■ Task item
Beginning with the first line of the data below, set down each line exactly through the line that contains "2.54 | -0.83 |".

■ Entries provided
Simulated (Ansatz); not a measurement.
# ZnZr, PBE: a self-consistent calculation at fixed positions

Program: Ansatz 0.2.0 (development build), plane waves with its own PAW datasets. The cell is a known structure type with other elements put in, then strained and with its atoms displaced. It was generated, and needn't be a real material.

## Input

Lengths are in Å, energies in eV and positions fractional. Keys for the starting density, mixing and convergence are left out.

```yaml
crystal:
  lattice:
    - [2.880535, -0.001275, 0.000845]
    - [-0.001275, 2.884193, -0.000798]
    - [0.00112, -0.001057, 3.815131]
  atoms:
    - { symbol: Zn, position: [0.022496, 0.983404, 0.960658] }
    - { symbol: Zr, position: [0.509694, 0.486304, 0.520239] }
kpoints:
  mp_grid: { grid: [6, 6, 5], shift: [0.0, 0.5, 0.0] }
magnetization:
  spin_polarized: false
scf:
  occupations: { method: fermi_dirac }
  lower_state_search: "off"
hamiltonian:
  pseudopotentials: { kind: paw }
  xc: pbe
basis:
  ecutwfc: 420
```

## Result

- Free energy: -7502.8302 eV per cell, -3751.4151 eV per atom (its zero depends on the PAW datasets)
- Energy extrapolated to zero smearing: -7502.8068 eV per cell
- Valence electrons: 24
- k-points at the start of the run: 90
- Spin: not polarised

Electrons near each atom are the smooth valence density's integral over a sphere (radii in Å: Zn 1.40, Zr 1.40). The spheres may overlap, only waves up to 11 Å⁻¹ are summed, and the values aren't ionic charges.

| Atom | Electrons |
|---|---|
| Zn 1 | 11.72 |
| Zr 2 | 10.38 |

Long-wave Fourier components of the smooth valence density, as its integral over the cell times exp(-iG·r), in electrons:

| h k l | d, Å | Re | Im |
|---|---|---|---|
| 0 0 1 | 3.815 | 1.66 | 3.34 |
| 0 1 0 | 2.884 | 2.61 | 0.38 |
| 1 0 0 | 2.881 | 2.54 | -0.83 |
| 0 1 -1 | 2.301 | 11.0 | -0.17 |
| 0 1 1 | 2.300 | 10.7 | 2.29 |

■ Written answer
Simulated (Ansatz); not a measurement.
# ZnZr, PBE: a self-consistent calculation at fixed positions

Program: Ansatz 0.2.0 (development build), plane waves with its own PAW datasets. The cell is a known structure type with other elements put in, then strained and with its atoms displaced. It was generated, and needn't be a real material.

## Input

Lengths are in Å, energies in eV and positions fractional. Keys for the starting density, mixing and convergence are left out.

```yaml
crystal:
  lattice:
    - [2.880535, -0.001275, 0.000845]
    - [-0.001275, 2.884193, -0.000798]
    - [0.00112, -0.001057, 3.815131]
  atoms:
    - { symbol: Zn, position: [0.022496, 0.983404, 0.960658] }
    - { symbol: Zr, position: [0.509694, 0.486304, 0.520239] }
kpoints:
  mp_grid: { grid: [6, 6, 5], shift: [0.0, 0.5, 0.0] }
magnetization:
  spin_polarized: false
scf:
  occupations: { method: fermi_dirac }
  lower_state_search: "off"
hamiltonian:
  pseudopotentials: { kind: paw }
  xc: pbe
basis:
  ecutwfc: 420
```

## Result

- Free energy: -7502.8302 eV per cell, -3751.4151 eV per atom (its zero depends on the PAW datasets)
- Energy extrapolated to zero smearing: -7502.8068 eV per cell
- Valence electrons: 24
- k-points at the start of the run: 90
- Spin: not polarised

Electrons near each atom are the smooth valence density's integral over a sphere (radii in Å: Zn 1.40, Zr 1.40). The spheres may overlap, only waves up to 11 Å⁻¹ are summed, and the values aren't ionic charges.

| Atom | Electrons |
|---|---|
| Zn 1 | 11.72 |
| Zr 2 | 10.38 |

Long-wave Fourier components of the smooth valence density, as its integral over the cell times exp(-iG·r), in electrons:

| h k l | d, Å | Re | Im |
|---|---|---|---|
| 0 0 1 | 3.815 | 1.66 | 3.34 |
| 0 1 0 | 2.884 | 2.61 | 0.38 |
| 1 0 0 | 2.881 | 2.54 | -0.83 |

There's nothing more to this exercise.